**Brief:** Begin at the line containing "Si1–Cl6 | 2.075 |" in the entries below and end at the line containing "C3–H9 | 1.093 |"; transcribe that range exactly and nothing outside it.

**Raw data:**
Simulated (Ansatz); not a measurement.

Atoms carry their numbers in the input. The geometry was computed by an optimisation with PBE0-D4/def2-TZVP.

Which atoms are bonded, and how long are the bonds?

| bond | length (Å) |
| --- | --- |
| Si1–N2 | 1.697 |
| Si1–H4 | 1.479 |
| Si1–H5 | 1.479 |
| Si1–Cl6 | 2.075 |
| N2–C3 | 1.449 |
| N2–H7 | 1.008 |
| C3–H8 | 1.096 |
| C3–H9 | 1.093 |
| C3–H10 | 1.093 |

**Task result:**
| Si1–Cl6 | 2.075 |
| N2–C3 | 1.449 |
| N2–H7 | 1.008 |
| C3–H8 | 1.096 |
| C3–H9 | 1.093 |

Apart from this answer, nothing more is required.